### ASSIGNMENT
Would you please transcribe, exactly as written, the lines of the entries below starting at the one that holds "Bonds of the" and ending at the one that holds "This one command", both included?

Start of Block

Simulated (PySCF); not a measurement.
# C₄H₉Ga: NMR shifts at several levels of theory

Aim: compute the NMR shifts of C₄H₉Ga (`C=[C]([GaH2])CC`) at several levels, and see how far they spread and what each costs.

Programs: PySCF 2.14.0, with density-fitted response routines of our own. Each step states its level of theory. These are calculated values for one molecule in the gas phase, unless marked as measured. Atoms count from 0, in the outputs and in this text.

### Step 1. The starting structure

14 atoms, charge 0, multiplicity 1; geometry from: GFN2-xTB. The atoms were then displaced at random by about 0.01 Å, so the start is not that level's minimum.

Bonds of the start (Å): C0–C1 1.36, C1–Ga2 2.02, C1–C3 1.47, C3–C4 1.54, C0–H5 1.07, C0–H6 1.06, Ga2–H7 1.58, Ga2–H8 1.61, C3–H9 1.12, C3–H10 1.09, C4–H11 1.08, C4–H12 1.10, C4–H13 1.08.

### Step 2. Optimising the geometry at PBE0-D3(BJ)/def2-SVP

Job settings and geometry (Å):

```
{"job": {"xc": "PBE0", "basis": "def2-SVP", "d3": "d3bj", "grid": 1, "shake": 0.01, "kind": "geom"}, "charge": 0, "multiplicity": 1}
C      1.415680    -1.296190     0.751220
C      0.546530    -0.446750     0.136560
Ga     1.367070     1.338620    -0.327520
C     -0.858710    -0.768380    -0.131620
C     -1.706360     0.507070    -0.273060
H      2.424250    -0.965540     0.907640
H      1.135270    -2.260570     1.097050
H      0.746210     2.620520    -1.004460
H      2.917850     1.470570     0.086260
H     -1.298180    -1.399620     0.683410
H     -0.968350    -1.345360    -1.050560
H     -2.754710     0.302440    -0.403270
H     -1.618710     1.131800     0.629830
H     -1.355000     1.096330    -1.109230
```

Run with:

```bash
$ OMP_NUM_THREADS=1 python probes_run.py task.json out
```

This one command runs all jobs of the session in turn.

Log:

End of Block

### SOLUTION
Bonds of the start (Å): C0–C1 1.36, C1–Ga2 2.02, C1–C3 1.47, C3–C4 1.54, C0–H5 1.07, C0–H6 1.06, Ga2–H7 1.58, Ga2–H8 1.61, C3–H9 1.12, C3–H10 1.09, C4–H11 1.08, C4–H12 1.10, C4–H13 1.08.

### Step 2. Optimising the geometry at PBE0-D3(BJ)/def2-SVP

Job settings and geometry (Å):

```
{"job": {"xc": "PBE0", "basis": "def2-SVP", "d3": "d3bj", "grid": 1, "shake": 0.01, "kind": "geom"}, "charge": 0, "multiplicity": 1}
C      1.415680    -1.296190     0.751220
C      0.546530    -0.446750     0.136560
Ga     1.367070     1.338620    -0.327520
C     -0.858710    -0.768380    -0.131620
C     -1.706360     0.507070    -0.273060
H      2.424250    -0.965540     0.907640
H      1.135270    -2.260570     1.097050
H      0.746210     2.620520    -1.004460
H      2.917850     1.470570     0.086260
H     -1.298180    -1.399620     0.683410
H     -0.968350    -1.345360    -1.050560
H     -2.754710     0.302440    -0.403270
H     -1.618710     1.131800     0.629830
H     -1.355000     1.096330    -1.109230
```

Run with:

```bash
$ OMP_NUM_THREADS=1 python probes_run.py task.json out
```

This one command runs all jobs of the session in turn.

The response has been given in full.